DATA below:

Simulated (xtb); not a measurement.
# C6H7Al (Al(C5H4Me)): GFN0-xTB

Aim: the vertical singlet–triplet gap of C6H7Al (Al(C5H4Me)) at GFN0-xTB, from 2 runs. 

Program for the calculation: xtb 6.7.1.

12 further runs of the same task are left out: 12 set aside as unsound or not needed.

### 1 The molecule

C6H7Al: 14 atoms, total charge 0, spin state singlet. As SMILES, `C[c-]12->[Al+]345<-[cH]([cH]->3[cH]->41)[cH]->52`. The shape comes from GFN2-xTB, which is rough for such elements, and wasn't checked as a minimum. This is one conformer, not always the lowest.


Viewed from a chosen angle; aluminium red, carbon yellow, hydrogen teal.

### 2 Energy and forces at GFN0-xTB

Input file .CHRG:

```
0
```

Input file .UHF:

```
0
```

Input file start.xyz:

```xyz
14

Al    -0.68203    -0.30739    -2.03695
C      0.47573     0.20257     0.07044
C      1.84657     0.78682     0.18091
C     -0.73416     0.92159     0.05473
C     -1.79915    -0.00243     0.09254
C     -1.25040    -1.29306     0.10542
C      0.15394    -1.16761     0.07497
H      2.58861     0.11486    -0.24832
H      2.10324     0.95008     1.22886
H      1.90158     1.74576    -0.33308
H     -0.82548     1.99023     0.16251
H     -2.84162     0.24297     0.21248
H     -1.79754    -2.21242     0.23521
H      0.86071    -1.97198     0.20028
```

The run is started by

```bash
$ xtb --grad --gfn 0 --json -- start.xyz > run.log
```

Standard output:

End of DATA.

> ACTION ITEM:
Reproduce only the lines above spanning from the line containing "Program for the calculation: xtb 6.7.1." through the line containing "C6H7Al: 14 atoms, total", word for word.

> WRITTEN REPLY:
Program for the calculation: xtb 6.7.1.

12 further runs of the same task are left out: 12 set aside as unsound or not needed.

### 1 The molecule

C6H7Al: 14 atoms, total charge 0, spin state singlet. As SMILES, `C[c-]12->[Al+]345<-[cH]([cH]->3[cH]->41)[cH]->52`. The shape comes from GFN2-xTB, which is rough for such elements, and wasn't checked as a minimum. This is one conformer, not always the lowest.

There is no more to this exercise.